[[ DATA EXTRACTS, beginning ]]

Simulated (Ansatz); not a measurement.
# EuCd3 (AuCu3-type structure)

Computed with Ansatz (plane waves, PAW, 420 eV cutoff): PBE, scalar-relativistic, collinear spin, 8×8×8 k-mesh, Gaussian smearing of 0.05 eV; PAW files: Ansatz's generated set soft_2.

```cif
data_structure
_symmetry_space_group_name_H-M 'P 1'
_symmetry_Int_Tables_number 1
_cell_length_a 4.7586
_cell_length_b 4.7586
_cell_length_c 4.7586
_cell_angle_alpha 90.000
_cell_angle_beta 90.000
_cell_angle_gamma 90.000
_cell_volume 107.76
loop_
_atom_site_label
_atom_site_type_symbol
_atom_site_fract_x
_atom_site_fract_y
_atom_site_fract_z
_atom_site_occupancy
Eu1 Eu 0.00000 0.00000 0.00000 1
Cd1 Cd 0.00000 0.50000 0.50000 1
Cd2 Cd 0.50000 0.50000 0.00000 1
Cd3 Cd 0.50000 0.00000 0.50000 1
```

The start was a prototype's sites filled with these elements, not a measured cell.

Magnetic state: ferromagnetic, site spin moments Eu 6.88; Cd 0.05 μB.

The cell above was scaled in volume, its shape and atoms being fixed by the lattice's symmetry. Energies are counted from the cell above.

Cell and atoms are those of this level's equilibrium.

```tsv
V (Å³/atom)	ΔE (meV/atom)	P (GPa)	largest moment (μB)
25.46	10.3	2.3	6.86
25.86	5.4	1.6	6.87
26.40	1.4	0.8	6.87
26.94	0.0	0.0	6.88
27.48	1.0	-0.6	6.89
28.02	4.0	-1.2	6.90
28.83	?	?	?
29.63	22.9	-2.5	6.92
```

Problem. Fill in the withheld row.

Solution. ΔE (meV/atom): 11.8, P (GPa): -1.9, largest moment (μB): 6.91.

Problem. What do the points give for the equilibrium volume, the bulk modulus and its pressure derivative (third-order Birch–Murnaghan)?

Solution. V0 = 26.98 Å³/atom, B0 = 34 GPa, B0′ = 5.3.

[[ DATA EXTRACTS, end ]]

[ASSIGNED TASK] Within the listing above, locate the line containing "Cell and atoms" and the line containing "Solution. ΔE (meV/atom): 11.8, P". Reproduce those two lines and all lines between them exactly, with nothing added.

[WRITTEN RESPONSE]
Cell and atoms are those of this level's equilibrium.

```tsv
V (Å³/atom)	ΔE (meV/atom)	P (GPa)	largest moment (μB)
25.46	10.3	2.3	6.86
25.86	5.4	1.6	6.87
26.40	1.4	0.8	6.87
26.94	0.0	0.0	6.88
27.48	1.0	-0.6	6.89
28.02	4.0	-1.2	6.90
28.83	?	?	?
29.63	22.9	-2.5	6.92
```

Problem. Fill in the withheld row.

Solution. ΔE (meV/atom): 11.8, P (GPa): -1.9, largest moment (μB): 6.91.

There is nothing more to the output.